**RECORD EXTRACTS:**
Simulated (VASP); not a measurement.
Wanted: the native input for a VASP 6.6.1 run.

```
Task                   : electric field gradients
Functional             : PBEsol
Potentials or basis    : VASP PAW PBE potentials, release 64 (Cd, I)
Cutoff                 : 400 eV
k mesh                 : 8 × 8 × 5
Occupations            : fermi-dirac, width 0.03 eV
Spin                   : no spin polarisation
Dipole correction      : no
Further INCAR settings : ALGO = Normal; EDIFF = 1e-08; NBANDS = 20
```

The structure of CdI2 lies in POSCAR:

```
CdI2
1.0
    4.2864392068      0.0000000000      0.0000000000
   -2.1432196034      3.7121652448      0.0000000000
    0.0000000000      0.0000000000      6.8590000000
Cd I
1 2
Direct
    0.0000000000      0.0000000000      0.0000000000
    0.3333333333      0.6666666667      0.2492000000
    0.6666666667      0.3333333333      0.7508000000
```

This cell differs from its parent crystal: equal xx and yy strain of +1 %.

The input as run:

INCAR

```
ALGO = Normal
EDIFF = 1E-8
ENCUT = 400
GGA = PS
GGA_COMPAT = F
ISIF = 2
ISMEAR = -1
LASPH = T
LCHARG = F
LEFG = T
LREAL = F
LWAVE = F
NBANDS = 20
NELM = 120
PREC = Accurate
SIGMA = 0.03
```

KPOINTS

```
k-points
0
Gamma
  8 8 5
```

**WORK REQUEST:**
Starting with the first entry and ending with the last, give all of them again unchanged.

**TASK OUTPUT:**
Simulated (VASP); not a measurement.
Wanted: the native input for a VASP 6.6.1 run.

```
Task                   : electric field gradients
Functional             : PBEsol
Potentials or basis    : VASP PAW PBE potentials, release 64 (Cd, I)
Cutoff                 : 400 eV
k mesh                 : 8 × 8 × 5
Occupations            : fermi-dirac, width 0.03 eV
Spin                   : no spin polarisation
Dipole correction      : no
Further INCAR settings : ALGO = Normal; EDIFF = 1e-08; NBANDS = 20
```

The structure of CdI2 lies in POSCAR:

```
CdI2
1.0
    4.2864392068      0.0000000000      0.0000000000
   -2.1432196034      3.7121652448      0.0000000000
    0.0000000000      0.0000000000      6.8590000000
Cd I
1 2
Direct
    0.0000000000      0.0000000000      0.0000000000
    0.3333333333      0.6666666667      0.2492000000
    0.6666666667      0.3333333333      0.7508000000
```

This cell differs from its parent crystal: equal xx and yy strain of +1 %.

The input as run:

INCAR

```
ALGO = Normal
EDIFF = 1E-8
ENCUT = 400
GGA = PS
GGA_COMPAT = F
ISIF = 2
ISMEAR = -1
LASPH = T
LCHARG = F
LEFG = T
LREAL = F
LWAVE = F
NBANDS = 20
NELM = 120
PREC = Accurate
SIGMA = 0.03
```

KPOINTS

```
k-points
0
Gamma
  8 8 5
```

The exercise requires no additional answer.